Activity → From the records below, transcribe exactly the lines that begin at the line with "Question: What does magnetism gain here?" and end at the line with "The cell is", both included.

Excerpted data →
● ● ● ● ●

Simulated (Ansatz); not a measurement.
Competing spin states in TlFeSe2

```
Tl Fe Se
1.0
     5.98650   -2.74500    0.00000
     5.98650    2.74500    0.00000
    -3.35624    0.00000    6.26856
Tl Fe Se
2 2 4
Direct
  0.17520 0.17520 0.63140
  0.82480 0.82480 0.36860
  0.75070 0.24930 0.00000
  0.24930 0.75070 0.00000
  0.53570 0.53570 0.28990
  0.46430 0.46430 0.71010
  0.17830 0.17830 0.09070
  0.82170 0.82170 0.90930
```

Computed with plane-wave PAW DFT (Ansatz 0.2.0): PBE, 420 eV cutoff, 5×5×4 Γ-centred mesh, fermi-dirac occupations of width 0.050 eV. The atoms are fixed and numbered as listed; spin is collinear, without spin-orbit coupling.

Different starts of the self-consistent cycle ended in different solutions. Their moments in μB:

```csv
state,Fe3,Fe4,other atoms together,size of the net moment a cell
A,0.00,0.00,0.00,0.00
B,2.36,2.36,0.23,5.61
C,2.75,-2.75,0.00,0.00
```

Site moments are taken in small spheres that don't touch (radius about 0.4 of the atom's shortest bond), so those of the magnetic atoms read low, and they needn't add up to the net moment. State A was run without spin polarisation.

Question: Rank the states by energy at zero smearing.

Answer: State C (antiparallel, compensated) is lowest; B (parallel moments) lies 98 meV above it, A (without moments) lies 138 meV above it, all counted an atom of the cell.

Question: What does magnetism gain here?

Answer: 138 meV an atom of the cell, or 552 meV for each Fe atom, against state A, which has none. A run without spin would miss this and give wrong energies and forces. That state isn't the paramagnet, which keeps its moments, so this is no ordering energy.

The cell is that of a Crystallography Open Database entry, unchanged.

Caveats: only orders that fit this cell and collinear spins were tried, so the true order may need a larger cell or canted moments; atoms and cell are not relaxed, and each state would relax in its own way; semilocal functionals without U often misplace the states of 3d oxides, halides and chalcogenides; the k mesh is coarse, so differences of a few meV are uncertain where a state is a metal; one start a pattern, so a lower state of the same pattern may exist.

● ● ● ● ●

Answer section →
Question: What does magnetism gain here?

Answer: 138 meV an atom of the cell, or 552 meV for each Fe atom, against state A, which has none. A run without spin would miss this and give wrong energies and forces. That state isn't the paramagnet, which keeps its moments, so this is no ordering energy.

The cell is that of a Crystallography Open Database entry, unchanged.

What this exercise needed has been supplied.